........
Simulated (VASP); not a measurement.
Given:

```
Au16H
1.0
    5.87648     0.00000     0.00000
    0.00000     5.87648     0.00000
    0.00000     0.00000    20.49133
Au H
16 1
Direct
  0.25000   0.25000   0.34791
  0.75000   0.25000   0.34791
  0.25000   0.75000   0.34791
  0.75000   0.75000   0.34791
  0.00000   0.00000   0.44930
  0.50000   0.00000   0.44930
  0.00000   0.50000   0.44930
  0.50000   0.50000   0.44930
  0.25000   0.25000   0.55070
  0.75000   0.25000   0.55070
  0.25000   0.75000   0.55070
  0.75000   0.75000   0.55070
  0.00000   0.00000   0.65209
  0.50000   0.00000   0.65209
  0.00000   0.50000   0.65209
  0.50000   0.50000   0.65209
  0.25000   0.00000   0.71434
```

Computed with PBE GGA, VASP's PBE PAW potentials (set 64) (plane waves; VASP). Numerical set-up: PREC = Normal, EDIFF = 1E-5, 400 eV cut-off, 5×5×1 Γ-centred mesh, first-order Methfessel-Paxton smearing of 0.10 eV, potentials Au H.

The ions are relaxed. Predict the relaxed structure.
........

Assignment →
Transcribe the data above in its entirety, exactly.

Worked solution →
Simulated (VASP); not a measurement.
Given:

```
Au16H
1.0
    5.87648     0.00000     0.00000
    0.00000     5.87648     0.00000
    0.00000     0.00000    20.49133
Au H
16 1
Direct
  0.25000   0.25000   0.34791
  0.75000   0.25000   0.34791
  0.25000   0.75000   0.34791
  0.75000   0.75000   0.34791
  0.00000   0.00000   0.44930
  0.50000   0.00000   0.44930
  0.00000   0.50000   0.44930
  0.50000   0.50000   0.44930
  0.25000   0.25000   0.55070
  0.75000   0.25000   0.55070
  0.25000   0.75000   0.55070
  0.75000   0.75000   0.55070
  0.00000   0.00000   0.65209
  0.50000   0.00000   0.65209
  0.00000   0.50000   0.65209
  0.50000   0.50000   0.65209
  0.25000   0.00000   0.71434
```

Computed with PBE GGA, VASP's PBE PAW potentials (set 64) (plane waves; VASP). Numerical set-up: PREC = Normal, EDIFF = 1E-5, 400 eV cut-off, 5×5×1 Γ-centred mesh, first-order Methfessel-Paxton smearing of 0.10 eV, potentials Au H.

The ions are relaxed. Predict the relaxed structure.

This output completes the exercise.